* **Record extracts**
────────────────────────────────────────
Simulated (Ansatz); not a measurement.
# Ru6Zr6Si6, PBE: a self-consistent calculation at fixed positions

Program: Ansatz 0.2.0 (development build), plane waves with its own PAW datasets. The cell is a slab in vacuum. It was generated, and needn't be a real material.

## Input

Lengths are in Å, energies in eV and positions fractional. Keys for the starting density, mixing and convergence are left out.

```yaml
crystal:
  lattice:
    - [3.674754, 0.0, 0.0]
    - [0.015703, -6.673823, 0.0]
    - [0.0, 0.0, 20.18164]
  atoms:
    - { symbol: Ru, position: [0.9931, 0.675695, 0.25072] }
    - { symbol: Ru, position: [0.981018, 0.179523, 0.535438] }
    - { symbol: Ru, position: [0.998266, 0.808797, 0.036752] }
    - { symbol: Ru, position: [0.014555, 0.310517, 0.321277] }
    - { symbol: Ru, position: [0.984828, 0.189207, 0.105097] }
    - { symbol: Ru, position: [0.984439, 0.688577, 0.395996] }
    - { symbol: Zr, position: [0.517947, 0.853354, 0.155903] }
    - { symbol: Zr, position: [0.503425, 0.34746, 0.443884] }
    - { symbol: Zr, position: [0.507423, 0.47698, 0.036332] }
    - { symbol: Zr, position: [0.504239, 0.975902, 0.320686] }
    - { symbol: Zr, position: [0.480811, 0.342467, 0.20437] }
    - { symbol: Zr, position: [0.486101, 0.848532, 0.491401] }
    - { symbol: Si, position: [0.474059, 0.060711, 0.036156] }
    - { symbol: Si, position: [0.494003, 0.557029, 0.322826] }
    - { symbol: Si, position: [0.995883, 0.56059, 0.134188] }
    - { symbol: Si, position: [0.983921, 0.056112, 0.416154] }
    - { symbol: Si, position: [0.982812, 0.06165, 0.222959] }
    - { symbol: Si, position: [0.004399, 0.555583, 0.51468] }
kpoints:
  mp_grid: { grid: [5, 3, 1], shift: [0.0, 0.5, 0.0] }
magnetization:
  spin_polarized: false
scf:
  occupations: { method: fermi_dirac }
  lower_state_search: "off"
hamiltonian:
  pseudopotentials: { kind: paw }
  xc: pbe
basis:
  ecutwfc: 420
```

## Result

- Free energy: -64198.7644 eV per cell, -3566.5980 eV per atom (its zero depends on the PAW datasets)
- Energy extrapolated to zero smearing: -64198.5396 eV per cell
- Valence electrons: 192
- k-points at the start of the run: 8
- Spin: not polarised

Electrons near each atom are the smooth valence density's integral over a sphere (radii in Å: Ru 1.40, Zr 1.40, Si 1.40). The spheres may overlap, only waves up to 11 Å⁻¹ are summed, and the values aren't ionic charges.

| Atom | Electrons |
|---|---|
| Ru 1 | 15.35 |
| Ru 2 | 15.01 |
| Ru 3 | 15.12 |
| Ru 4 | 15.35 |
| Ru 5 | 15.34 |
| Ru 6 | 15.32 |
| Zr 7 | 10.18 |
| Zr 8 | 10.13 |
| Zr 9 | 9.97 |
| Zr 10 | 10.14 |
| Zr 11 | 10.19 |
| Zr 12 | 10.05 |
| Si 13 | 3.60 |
────────────────────────────────────────

* **Work item**
Your output is to be the lines of the listing, exact and complete, starting at the first and ending with the line that contains "# Ru6Zr6Si6, PBE: a".

* **Written reply**
Simulated (Ansatz); not a measurement.
# Ru6Zr6Si6, PBE: a self-consistent calculation at fixed positions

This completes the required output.